Reproduce each entry exactly as written.

_Excerpted data_.

★ ★ ★ ★

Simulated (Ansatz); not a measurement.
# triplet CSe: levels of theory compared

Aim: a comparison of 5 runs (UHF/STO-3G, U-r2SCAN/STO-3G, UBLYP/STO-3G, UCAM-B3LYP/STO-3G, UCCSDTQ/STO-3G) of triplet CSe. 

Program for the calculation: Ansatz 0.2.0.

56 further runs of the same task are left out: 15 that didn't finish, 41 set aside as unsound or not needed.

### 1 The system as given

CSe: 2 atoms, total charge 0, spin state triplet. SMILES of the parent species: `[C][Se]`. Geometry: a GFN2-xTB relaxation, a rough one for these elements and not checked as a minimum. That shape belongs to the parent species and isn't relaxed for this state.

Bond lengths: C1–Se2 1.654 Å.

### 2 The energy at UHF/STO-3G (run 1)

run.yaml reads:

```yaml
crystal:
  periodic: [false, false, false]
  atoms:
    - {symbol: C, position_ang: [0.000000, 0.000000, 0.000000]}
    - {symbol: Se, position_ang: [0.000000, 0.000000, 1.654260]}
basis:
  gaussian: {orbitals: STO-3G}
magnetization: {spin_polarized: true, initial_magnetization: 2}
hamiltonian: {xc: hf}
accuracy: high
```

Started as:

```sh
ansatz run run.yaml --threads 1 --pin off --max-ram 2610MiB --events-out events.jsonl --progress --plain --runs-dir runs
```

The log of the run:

★ ★ ★ ★

_Response_.
Simulated (Ansatz); not a measurement.
# triplet CSe: levels of theory compared

Aim: a comparison of 5 runs (UHF/STO-3G, U-r2SCAN/STO-3G, UBLYP/STO-3G, UCAM-B3LYP/STO-3G, UCCSDTQ/STO-3G) of triplet CSe. 

Program for the calculation: Ansatz 0.2.0.

56 further runs of the same task are left out: 15 that didn't finish, 41 set aside as unsound or not needed.

### 1 The system as given

CSe: 2 atoms, total charge 0, spin state triplet. SMILES of the parent species: `[C][Se]`. Geometry: a GFN2-xTB relaxation, a rough one for these elements and not checked as a minimum. That shape belongs to the parent species and isn't relaxed for this state.

Bond lengths: C1–Se2 1.654 Å.

### 2 The energy at UHF/STO-3G (run 1)

run.yaml reads:

```yaml
crystal:
  periodic: [false, false, false]
  atoms:
    - {symbol: C, position_ang: [0.000000, 0.000000, 0.000000]}
    - {symbol: Se, position_ang: [0.000000, 0.000000, 1.654260]}
basis:
  gaussian: {orbitals: STO-3G}
magnetization: {spin_polarized: true, initial_magnetization: 2}
hamiltonian: {xc: hf}
accuracy: high
```

Started as:

```sh
ansatz run run.yaml --threads 1 --pin off --max-ram 2610MiB --events-out events.jsonl --progress --plain --runs-dir runs
```

The log of the run:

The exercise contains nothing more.